*** Data section Section Begins ***

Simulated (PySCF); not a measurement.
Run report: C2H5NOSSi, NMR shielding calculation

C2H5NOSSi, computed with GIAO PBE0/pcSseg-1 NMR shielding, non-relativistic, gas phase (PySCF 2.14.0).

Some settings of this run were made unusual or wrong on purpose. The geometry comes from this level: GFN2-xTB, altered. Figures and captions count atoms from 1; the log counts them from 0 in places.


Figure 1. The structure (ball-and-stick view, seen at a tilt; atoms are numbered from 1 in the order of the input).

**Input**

*** Data section Section Ends ***

Copy the material above word for word, taking the first line, the line containing "C2H5NOSSi, computed with", and every line between them, and nothing else.

Simulated (PySCF); not a measurement.
Run report: C2H5NOSSi, NMR shielding calculation

C2H5NOSSi, computed with GIAO PBE0/pcSseg-1 NMR shielding, non-relativistic, gas phase (PySCF 2.14.0).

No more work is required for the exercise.